*** RECORDS PROVIDED

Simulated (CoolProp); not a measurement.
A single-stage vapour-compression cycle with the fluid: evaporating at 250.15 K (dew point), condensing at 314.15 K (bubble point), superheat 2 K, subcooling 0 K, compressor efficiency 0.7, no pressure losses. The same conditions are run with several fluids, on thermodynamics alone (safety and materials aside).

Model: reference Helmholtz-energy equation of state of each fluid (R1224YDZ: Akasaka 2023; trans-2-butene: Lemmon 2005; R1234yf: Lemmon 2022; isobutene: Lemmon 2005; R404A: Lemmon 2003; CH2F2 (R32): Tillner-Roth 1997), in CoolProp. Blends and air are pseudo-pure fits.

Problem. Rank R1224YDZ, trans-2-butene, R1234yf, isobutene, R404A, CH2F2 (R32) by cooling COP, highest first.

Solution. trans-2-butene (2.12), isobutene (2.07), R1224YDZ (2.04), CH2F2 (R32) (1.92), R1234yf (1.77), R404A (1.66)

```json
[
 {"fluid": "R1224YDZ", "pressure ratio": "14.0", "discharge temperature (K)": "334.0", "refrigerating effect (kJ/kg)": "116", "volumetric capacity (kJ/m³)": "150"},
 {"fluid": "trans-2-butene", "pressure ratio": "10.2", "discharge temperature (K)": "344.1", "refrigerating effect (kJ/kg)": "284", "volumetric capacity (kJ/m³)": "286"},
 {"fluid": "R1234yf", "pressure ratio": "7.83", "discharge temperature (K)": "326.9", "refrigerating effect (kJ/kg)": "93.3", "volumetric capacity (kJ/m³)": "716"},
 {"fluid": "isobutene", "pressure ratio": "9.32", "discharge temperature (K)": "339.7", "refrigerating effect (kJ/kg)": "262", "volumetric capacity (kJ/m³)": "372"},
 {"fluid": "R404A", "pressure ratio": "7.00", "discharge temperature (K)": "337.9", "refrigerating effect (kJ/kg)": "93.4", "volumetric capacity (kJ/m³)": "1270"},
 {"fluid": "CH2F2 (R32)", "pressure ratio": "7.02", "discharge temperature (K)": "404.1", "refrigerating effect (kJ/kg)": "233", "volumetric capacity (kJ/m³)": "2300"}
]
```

******

WORK ITEM: All lines from the first line of the listing above through the line containing "COP, highest first." are to be retyped exactly. Leave out any other line.

TASK RESULT:
Simulated (CoolProp); not a measurement.
A single-stage vapour-compression cycle with the fluid: evaporating at 250.15 K (dew point), condensing at 314.15 K (bubble point), superheat 2 K, subcooling 0 K, compressor efficiency 0.7, no pressure losses. The same conditions are run with several fluids, on thermodynamics alone (safety and materials aside).

Model: reference Helmholtz-energy equation of state of each fluid (R1224YDZ: Akasaka 2023; trans-2-butene: Lemmon 2005; R1234yf: Lemmon 2022; isobutene: Lemmon 2005; R404A: Lemmon 2003; CH2F2 (R32): Tillner-Roth 1997), in CoolProp. Blends and air are pseudo-pure fits.

Problem. Rank R1224YDZ, trans-2-butene, R1234yf, isobutene, R404A, CH2F2 (R32) by cooling COP, highest first.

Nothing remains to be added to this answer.